** RECORD EXCERPTS follows **

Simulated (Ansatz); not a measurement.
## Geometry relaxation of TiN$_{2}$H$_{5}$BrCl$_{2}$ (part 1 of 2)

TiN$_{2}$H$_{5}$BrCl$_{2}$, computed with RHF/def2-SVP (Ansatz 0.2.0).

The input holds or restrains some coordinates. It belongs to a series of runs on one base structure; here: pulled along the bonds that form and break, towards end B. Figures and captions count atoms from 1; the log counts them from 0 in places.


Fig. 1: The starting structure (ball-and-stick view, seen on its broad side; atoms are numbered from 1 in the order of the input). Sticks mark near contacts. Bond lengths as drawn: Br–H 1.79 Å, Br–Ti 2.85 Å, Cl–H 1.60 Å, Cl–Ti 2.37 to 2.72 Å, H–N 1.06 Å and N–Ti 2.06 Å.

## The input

** End of RECORD EXCERPTS **

ASSIGNMENT — Reproduce the material exactly. Every line must match.

RESPONSE AREA —
Simulated (Ansatz); not a measurement.
## Geometry relaxation of TiN$_{2}$H$_{5}$BrCl$_{2}$ (part 1 of 2)

TiN$_{2}$H$_{5}$BrCl$_{2}$, computed with RHF/def2-SVP (Ansatz 0.2.0).

The input holds or restrains some coordinates. It belongs to a series of runs on one base structure; here: pulled along the bonds that form and break, towards end B. Figures and captions count atoms from 1; the log counts them from 0 in places.


Fig. 1: The starting structure (ball-and-stick view, seen on its broad side; atoms are numbered from 1 in the order of the input). Sticks mark near contacts. Bond lengths as drawn: Br–H 1.79 Å, Br–Ti 2.85 Å, Cl–H 1.60 Å, Cl–Ti 2.37 to 2.72 Å, H–N 1.06 Å and N–Ti 2.06 Å.

## The input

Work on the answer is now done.